== DATA RECORDS ==
....

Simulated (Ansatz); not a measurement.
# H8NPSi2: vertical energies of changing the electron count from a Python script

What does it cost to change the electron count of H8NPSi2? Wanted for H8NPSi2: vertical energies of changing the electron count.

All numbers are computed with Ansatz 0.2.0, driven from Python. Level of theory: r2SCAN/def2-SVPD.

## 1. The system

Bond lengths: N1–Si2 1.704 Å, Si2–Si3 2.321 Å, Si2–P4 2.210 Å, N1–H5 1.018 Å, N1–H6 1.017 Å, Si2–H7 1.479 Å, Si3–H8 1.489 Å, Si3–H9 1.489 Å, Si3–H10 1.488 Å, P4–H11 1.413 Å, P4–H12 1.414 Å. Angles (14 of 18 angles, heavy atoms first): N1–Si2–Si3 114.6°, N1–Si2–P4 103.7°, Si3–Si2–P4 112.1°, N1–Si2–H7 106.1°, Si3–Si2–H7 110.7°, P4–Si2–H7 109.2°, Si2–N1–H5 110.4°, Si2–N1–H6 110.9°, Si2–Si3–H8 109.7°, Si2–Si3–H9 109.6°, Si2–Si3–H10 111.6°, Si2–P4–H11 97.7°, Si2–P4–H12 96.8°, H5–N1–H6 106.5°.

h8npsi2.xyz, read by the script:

....

== WORK INSTRUCTION ==
Each line from the top of the material above, through the one that contains "Bond lengths: N1–Si2", should be restated word for word.

== TASK ANSWER ==
Simulated (Ansatz); not a measurement.
# H8NPSi2: vertical energies of changing the electron count from a Python script

What does it cost to change the electron count of H8NPSi2? Wanted for H8NPSi2: vertical energies of changing the electron count.

All numbers are computed with Ansatz 0.2.0, driven from Python. Level of theory: r2SCAN/def2-SVPD.

## 1. The system

Bond lengths: N1–Si2 1.704 Å, Si2–Si3 2.321 Å, Si2–P4 2.210 Å, N1–H5 1.018 Å, N1–H6 1.017 Å, Si2–H7 1.479 Å, Si3–H8 1.489 Å, Si3–H9 1.489 Å, Si3–H10 1.488 Å, P4–H11 1.413 Å, P4–H12 1.414 Å. Angles (14 of 18 angles, heavy atoms first): N1–Si2–Si3 114.6°, N1–Si2–P4 103.7°, Si3–Si2–P4 112.1°, N1–Si2–H7 106.1°, Si3–Si2–H7 110.7°, P4–Si2–H7 109.2°, Si2–N1–H5 110.4°, Si2–N1–H6 110.9°, Si2–Si3–H8 109.7°, Si2–Si3–H9 109.6°, Si2–Si3–H10 111.6°, Si2–P4–H11 97.7°, Si2–P4–H12 96.8°, H5–N1–H6 106.5°.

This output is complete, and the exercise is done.